(Provided data)

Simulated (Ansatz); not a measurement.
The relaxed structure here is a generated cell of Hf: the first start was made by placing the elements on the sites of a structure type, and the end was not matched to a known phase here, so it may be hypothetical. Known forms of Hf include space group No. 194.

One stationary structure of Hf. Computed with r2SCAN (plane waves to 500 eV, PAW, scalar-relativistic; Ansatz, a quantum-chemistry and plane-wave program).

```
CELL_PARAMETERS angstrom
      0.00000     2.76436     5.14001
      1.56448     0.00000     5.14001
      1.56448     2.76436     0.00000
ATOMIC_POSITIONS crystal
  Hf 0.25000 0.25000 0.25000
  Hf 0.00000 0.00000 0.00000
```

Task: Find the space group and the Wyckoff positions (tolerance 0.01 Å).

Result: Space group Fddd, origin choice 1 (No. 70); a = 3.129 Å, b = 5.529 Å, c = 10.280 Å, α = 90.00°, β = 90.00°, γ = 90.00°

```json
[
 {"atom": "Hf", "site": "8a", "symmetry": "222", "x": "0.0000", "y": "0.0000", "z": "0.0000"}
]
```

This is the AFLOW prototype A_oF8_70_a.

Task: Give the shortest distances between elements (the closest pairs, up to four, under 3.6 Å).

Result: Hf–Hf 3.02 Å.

(End Provided data)

• [Exercise]
Print exactly the lines above from the one with "One stationary structure" to the one with "Task: Give the", including both.

• [Exercise solution]
One stationary structure of Hf. Computed with r2SCAN (plane waves to 500 eV, PAW, scalar-relativistic; Ansatz, a quantum-chemistry and plane-wave program).

```
CELL_PARAMETERS angstrom
      0.00000     2.76436     5.14001
      1.56448     0.00000     5.14001
      1.56448     2.76436     0.00000
ATOMIC_POSITIONS crystal
  Hf 0.25000 0.25000 0.25000
  Hf 0.00000 0.00000 0.00000
```

Task: Find the space group and the Wyckoff positions (tolerance 0.01 Å).

Result: Space group Fddd, origin choice 1 (No. 70); a = 3.129 Å, b = 5.529 Å, c = 10.280 Å, α = 90.00°, β = 90.00°, γ = 90.00°

```json
[
 {"atom": "Hf", "site": "8a", "symmetry": "222", "x": "0.0000", "y": "0.0000", "z": "0.0000"}
]
```

This is the AFLOW prototype A_oF8_70_a.

Task: Give the shortest distances between elements (the closest pairs, up to four, under 3.6 Å).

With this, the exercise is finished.